▶ **Entries supplied**
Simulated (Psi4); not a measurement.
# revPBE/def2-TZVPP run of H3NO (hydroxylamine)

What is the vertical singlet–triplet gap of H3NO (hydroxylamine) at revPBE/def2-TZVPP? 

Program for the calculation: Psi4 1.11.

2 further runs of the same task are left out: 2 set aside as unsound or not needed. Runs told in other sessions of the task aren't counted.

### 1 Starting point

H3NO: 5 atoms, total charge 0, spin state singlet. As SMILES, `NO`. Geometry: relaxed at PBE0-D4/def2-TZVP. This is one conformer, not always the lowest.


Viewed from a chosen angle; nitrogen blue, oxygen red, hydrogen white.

▶ **Exercise**
Every record above is to be transcribed exactly as written.

▶ **Task answer**
Simulated (Psi4); not a measurement.
# revPBE/def2-TZVPP run of H3NO (hydroxylamine)

What is the vertical singlet–triplet gap of H3NO (hydroxylamine) at revPBE/def2-TZVPP? 

Program for the calculation: Psi4 1.11.

2 further runs of the same task are left out: 2 set aside as unsound or not needed. Runs told in other sessions of the task aren't counted.

### 1 Starting point

H3NO: 5 atoms, total charge 0, spin state singlet. As SMILES, `NO`. Geometry: relaxed at PBE0-D4/def2-TZVP. This is one conformer, not always the lowest.


Viewed from a chosen angle; nitrogen blue, oxygen red, hydrogen white.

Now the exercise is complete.